Brief:
Every line from the start of the records below to the line containing "LDA, PBE, PBEsol, r²SCAN, PBE0: the" should be retyped exactly, that line included, and no others.

Extracted information:
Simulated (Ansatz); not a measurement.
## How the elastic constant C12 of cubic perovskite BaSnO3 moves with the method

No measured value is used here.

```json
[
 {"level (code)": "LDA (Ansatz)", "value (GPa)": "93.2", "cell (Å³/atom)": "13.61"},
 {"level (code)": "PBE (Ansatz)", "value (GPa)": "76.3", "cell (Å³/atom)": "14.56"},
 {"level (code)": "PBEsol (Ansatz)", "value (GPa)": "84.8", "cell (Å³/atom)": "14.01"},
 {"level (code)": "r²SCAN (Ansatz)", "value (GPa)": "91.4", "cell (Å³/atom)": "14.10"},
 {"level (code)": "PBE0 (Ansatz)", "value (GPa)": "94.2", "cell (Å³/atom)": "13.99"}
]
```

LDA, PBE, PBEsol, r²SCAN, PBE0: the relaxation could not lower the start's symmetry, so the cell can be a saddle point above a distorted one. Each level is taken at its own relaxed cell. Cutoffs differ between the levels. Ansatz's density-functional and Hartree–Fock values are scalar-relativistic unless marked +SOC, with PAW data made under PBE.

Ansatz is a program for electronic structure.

Answer box:
Simulated (Ansatz); not a measurement.
## How the elastic constant C12 of cubic perovskite BaSnO3 moves with the method

No measured value is used here.

```json
[
 {"level (code)": "LDA (Ansatz)", "value (GPa)": "93.2", "cell (Å³/atom)": "13.61"},
 {"level (code)": "PBE (Ansatz)", "value (GPa)": "76.3", "cell (Å³/atom)": "14.56"},
 {"level (code)": "PBEsol (Ansatz)", "value (GPa)": "84.8", "cell (Å³/atom)": "14.01"},
 {"level (code)": "r²SCAN (Ansatz)", "value (GPa)": "91.4", "cell (Å³/atom)": "14.10"},
 {"level (code)": "PBE0 (Ansatz)", "value (GPa)": "94.2", "cell (Å³/atom)": "13.99"}
]
```

LDA, PBE, PBEsol, r²SCAN, PBE0: the relaxation could not lower the start's symmetry, so the cell can be a saddle point above a distorted one. Each level is taken at its own relaxed cell. Cutoffs differ between the levels. Ansatz's density-functional and Hartree–Fock values are scalar-relativistic unless marked +SOC, with PAW data made under PBE.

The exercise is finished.